Assigned task :: Please give the data again in full, exactly as provided.

Stored data Block Start
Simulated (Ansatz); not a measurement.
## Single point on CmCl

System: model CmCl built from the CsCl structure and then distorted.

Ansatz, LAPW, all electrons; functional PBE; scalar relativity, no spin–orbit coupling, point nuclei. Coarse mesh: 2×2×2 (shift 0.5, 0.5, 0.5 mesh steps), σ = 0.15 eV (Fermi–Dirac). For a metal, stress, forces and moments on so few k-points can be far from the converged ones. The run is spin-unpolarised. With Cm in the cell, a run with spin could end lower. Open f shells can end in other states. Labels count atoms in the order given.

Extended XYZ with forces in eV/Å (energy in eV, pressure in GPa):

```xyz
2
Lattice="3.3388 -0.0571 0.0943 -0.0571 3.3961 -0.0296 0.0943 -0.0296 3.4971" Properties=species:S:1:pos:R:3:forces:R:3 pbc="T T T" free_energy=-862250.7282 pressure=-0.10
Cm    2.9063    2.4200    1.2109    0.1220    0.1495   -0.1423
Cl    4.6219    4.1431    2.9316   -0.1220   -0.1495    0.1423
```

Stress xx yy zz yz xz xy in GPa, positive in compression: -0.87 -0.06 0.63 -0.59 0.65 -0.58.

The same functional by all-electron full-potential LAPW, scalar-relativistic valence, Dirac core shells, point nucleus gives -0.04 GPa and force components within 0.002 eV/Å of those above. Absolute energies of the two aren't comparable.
Stored data Block End

Task output ::
Simulated (Ansatz); not a measurement.
## Single point on CmCl

System: model CmCl built from the CsCl structure and then distorted.

Ansatz, LAPW, all electrons; functional PBE; scalar relativity, no spin–orbit coupling, point nuclei. Coarse mesh: 2×2×2 (shift 0.5, 0.5, 0.5 mesh steps), σ = 0.15 eV (Fermi–Dirac). For a metal, stress, forces and moments on so few k-points can be far from the converged ones. The run is spin-unpolarised. With Cm in the cell, a run with spin could end lower. Open f shells can end in other states. Labels count atoms in the order given.

Extended XYZ with forces in eV/Å (energy in eV, pressure in GPa):

```xyz
2
Lattice="3.3388 -0.0571 0.0943 -0.0571 3.3961 -0.0296 0.0943 -0.0296 3.4971" Properties=species:S:1:pos:R:3:forces:R:3 pbc="T T T" free_energy=-862250.7282 pressure=-0.10
Cm    2.9063    2.4200    1.2109    0.1220    0.1495   -0.1423
Cl    4.6219    4.1431    2.9316   -0.1220   -0.1495    0.1423
```

Stress xx yy zz yz xz xy in GPa, positive in compression: -0.87 -0.06 0.63 -0.59 0.65 -0.58.

The same functional by all-electron full-potential LAPW, scalar-relativistic valence, Dirac core shells, point nucleus gives -0.04 GPa and force components within 0.002 eV/Å of those above. Absolute energies of the two aren't comparable.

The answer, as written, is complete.